Word for word, write out all of the data below.

* * * * * * *
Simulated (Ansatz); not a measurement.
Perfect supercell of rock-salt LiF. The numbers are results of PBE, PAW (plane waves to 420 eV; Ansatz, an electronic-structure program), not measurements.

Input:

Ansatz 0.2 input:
* * * * * * *

▶ [WORKED SOLUTION]:
Simulated (Ansatz); not a measurement.
Perfect supercell of rock-salt LiF. The numbers are results of PBE, PAW (plane waves to 420 eV; Ansatz, an electronic-structure program), not measurements.

Input:

Ansatz 0.2 input:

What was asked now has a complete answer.